Data extract:
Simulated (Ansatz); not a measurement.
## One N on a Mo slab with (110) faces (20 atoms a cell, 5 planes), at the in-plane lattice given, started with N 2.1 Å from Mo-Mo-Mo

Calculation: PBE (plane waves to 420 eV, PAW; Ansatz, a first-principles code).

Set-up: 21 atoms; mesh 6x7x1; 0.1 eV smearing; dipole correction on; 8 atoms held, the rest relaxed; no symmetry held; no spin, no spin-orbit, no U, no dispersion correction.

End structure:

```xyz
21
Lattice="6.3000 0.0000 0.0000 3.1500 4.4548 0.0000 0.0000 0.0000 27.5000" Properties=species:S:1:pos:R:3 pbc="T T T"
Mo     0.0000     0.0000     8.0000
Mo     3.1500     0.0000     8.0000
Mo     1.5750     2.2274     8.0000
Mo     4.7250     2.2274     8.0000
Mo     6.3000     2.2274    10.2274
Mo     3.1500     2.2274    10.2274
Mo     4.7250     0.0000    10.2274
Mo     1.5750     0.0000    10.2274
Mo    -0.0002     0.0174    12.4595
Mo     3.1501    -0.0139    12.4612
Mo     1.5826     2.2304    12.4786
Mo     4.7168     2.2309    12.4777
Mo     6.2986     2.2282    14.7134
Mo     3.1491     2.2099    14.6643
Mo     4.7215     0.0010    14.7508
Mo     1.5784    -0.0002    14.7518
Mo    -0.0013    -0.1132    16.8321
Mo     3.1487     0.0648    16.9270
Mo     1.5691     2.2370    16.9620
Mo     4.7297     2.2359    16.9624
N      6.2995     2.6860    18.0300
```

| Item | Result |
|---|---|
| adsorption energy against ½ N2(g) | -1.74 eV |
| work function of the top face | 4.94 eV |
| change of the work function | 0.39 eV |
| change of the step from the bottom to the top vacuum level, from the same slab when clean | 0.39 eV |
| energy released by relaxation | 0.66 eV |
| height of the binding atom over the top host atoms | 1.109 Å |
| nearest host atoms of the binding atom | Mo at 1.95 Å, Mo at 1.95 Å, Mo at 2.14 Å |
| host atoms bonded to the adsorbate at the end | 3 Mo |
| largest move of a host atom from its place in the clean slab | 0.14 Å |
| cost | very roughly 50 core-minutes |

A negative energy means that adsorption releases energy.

Work order: In the data above, which lines lie between the line with "face | 4.94 eV |" and the line with "50 core-minutes |", inclusive? Print those lines exactly and nothing else.

Answer section:
| work function of the top face | 4.94 eV |
| change of the work function | 0.39 eV |
| change of the step from the bottom to the top vacuum level, from the same slab when clean | 0.39 eV |
| energy released by relaxation | 0.66 eV |
| height of the binding atom over the top host atoms | 1.109 Å |
| nearest host atoms of the binding atom | Mo at 1.95 Å, Mo at 1.95 Å, Mo at 2.14 Å |
| host atoms bonded to the adsorbate at the end | 3 Mo |
| largest move of a host atom from its place in the clean slab | 0.14 Å |
| cost | very roughly 50 core-minutes |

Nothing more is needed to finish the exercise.